**Exercise**
Copy out the first line of the listing and every line after it, exactly, until you have copied the line containing "The smearing width".

<<<<
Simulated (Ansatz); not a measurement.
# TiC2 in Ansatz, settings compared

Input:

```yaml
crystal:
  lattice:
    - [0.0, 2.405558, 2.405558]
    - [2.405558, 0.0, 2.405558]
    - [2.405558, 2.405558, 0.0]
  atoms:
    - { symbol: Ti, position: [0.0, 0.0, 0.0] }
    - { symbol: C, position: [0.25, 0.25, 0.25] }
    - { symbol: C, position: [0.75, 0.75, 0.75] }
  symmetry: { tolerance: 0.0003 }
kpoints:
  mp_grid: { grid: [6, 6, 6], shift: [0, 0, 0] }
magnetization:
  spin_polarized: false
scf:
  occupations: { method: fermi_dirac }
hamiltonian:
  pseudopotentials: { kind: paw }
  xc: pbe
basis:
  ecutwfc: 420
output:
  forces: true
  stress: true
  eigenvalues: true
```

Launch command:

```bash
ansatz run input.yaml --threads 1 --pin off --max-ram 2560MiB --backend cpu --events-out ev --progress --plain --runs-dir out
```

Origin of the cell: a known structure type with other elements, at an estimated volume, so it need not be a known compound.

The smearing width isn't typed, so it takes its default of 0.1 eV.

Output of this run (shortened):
>>>>

**Exercise solution**
Simulated (Ansatz); not a measurement.
# TiC2 in Ansatz, settings compared

Input:

```yaml
crystal:
  lattice:
    - [0.0, 2.405558, 2.405558]
    - [2.405558, 0.0, 2.405558]
    - [2.405558, 2.405558, 0.0]
  atoms:
    - { symbol: Ti, position: [0.0, 0.0, 0.0] }
    - { symbol: C, position: [0.25, 0.25, 0.25] }
    - { symbol: C, position: [0.75, 0.75, 0.75] }
  symmetry: { tolerance: 0.0003 }
kpoints:
  mp_grid: { grid: [6, 6, 6], shift: [0, 0, 0] }
magnetization:
  spin_polarized: false
scf:
  occupations: { method: fermi_dirac }
hamiltonian:
  pseudopotentials: { kind: paw }
  xc: pbe
basis:
  ecutwfc: 420
output:
  forces: true
  stress: true
  eigenvalues: true
```

Launch command:

```bash
ansatz run input.yaml --threads 1 --pin off --max-ram 2560MiB --backend cpu --events-out ev --progress --plain --runs-dir out
```

Origin of the cell: a known structure type with other elements, at an estimated volume, so it need not be a known compound.

The smearing width isn't typed, so it takes its default of 0.1 eV.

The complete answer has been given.